▶ **Assigned task**: All of the data that follows should be output again without any alteration.

== Segment start ==

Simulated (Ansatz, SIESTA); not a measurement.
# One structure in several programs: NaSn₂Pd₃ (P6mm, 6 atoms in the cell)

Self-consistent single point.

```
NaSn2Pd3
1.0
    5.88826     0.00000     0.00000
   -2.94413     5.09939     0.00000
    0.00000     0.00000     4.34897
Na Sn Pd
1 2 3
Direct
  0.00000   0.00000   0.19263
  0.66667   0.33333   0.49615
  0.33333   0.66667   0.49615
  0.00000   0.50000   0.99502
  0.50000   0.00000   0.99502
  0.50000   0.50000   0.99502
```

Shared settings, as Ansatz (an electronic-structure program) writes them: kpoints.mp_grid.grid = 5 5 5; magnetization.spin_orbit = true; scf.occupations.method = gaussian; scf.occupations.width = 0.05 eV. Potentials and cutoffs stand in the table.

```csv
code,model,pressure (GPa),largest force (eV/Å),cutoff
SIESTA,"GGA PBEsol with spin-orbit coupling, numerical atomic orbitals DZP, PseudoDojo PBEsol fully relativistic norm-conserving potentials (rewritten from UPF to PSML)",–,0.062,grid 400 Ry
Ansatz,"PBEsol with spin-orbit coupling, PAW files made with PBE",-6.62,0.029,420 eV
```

== Segment end ==

▶ **Task output**:
Simulated (Ansatz, SIESTA); not a measurement.
# One structure in several programs: NaSn₂Pd₃ (P6mm, 6 atoms in the cell)

Self-consistent single point.

```
NaSn2Pd3
1.0
    5.88826     0.00000     0.00000
   -2.94413     5.09939     0.00000
    0.00000     0.00000     4.34897
Na Sn Pd
1 2 3
Direct
  0.00000   0.00000   0.19263
  0.66667   0.33333   0.49615
  0.33333   0.66667   0.49615
  0.00000   0.50000   0.99502
  0.50000   0.00000   0.99502
  0.50000   0.50000   0.99502
```

Shared settings, as Ansatz (an electronic-structure program) writes them: kpoints.mp_grid.grid = 5 5 5; magnetization.spin_orbit = true; scf.occupations.method = gaussian; scf.occupations.width = 0.05 eV. Potentials and cutoffs stand in the table.

```csv
code,model,pressure (GPa),largest force (eV/Å),cutoff
SIESTA,"GGA PBEsol with spin-orbit coupling, numerical atomic orbitals DZP, PseudoDojo PBEsol fully relativistic norm-conserving potentials (rewritten from UPF to PSML)",–,0.062,grid 400 Ry
Ansatz,"PBEsol with spin-orbit coupling, PAW files made with PBE",-6.62,0.029,420 eV
```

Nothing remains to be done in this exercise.